■ EXERCISE
Nothing in the listing may be skipped; repeat it all exactly.

------------------------

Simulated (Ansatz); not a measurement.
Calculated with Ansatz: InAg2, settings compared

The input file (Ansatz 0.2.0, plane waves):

------------------------

■ TASK RESULT
Simulated (Ansatz); not a measurement.
Calculated with Ansatz: InAg2, settings compared

The input file (Ansatz 0.2.0, plane waves):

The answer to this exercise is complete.